**Data**
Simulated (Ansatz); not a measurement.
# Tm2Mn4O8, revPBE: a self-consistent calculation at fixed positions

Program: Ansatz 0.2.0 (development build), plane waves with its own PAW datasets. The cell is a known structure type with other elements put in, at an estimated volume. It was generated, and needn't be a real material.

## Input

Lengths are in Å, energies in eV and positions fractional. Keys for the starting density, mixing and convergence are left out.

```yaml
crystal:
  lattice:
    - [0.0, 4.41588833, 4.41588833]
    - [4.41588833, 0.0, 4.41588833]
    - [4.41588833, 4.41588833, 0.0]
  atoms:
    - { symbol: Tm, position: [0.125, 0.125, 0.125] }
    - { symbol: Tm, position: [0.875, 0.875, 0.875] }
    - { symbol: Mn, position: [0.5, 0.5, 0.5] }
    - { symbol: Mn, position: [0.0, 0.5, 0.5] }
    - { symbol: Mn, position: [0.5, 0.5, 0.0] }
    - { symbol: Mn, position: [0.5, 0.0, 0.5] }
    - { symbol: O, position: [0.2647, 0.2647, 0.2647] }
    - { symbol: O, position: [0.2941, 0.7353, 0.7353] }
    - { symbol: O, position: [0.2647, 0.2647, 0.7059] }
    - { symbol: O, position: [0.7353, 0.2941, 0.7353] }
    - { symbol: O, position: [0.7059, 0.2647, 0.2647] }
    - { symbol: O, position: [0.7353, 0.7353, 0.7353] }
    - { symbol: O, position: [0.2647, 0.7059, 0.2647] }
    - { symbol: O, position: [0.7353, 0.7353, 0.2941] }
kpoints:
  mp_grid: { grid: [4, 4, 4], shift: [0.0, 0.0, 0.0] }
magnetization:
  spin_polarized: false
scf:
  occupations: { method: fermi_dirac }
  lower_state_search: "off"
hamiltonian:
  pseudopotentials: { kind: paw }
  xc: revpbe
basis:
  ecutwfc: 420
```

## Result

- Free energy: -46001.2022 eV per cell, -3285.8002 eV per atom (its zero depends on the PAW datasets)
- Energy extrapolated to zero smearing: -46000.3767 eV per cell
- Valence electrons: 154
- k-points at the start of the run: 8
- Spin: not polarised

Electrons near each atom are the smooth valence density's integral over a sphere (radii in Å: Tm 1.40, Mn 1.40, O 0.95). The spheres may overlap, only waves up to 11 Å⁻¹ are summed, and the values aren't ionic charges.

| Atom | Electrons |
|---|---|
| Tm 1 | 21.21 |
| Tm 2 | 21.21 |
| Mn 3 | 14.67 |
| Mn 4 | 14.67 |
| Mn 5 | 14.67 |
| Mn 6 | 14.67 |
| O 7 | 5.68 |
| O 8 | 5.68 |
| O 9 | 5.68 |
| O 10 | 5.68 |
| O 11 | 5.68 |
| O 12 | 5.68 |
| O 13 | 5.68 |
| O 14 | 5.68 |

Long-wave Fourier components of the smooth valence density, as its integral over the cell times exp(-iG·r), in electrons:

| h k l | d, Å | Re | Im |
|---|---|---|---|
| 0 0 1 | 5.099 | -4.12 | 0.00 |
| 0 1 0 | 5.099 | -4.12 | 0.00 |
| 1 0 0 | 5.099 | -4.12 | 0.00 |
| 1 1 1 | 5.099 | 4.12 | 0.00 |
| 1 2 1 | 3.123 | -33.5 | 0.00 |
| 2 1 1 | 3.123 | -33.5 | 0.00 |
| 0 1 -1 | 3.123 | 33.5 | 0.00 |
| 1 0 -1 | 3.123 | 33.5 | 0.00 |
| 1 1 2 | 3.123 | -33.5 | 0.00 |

**Assigned task**
Lines from the top of the entries through the line with "- Spin: not polarised" are to be transcribed exactly, and nothing more.

**Exercise response**
Simulated (Ansatz); not a measurement.
# Tm2Mn4O8, revPBE: a self-consistent calculation at fixed positions

Program: Ansatz 0.2.0 (development build), plane waves with its own PAW datasets. The cell is a known structure type with other elements put in, at an estimated volume. It was generated, and needn't be a real material.

## Input

Lengths are in Å, energies in eV and positions fractional. Keys for the starting density, mixing and convergence are left out.

```yaml
crystal:
  lattice:
    - [0.0, 4.41588833, 4.41588833]
    - [4.41588833, 0.0, 4.41588833]
    - [4.41588833, 4.41588833, 0.0]
  atoms:
    - { symbol: Tm, position: [0.125, 0.125, 0.125] }
    - { symbol: Tm, position: [0.875, 0.875, 0.875] }
    - { symbol: Mn, position: [0.5, 0.5, 0.5] }
    - { symbol: Mn, position: [0.0, 0.5, 0.5] }
    - { symbol: Mn, position: [0.5, 0.5, 0.0] }
    - { symbol: Mn, position: [0.5, 0.0, 0.5] }
    - { symbol: O, position: [0.2647, 0.2647, 0.2647] }
    - { symbol: O, position: [0.2941, 0.7353, 0.7353] }
    - { symbol: O, position: [0.2647, 0.2647, 0.7059] }
    - { symbol: O, position: [0.7353, 0.2941, 0.7353] }
    - { symbol: O, position: [0.7059, 0.2647, 0.2647] }
    - { symbol: O, position: [0.7353, 0.7353, 0.7353] }
    - { symbol: O, position: [0.2647, 0.7059, 0.2647] }
    - { symbol: O, position: [0.7353, 0.7353, 0.2941] }
kpoints:
  mp_grid: { grid: [4, 4, 4], shift: [0.0, 0.0, 0.0] }
magnetization:
  spin_polarized: false
scf:
  occupations: { method: fermi_dirac }
  lower_state_search: "off"
hamiltonian:
  pseudopotentials: { kind: paw }
  xc: revpbe
basis:
  ecutwfc: 420
```

## Result

- Free energy: -46001.2022 eV per cell, -3285.8002 eV per atom (its zero depends on the PAW datasets)
- Energy extrapolated to zero smearing: -46000.3767 eV per cell
- Valence electrons: 154
- k-points at the start of the run: 8
- Spin: not polarised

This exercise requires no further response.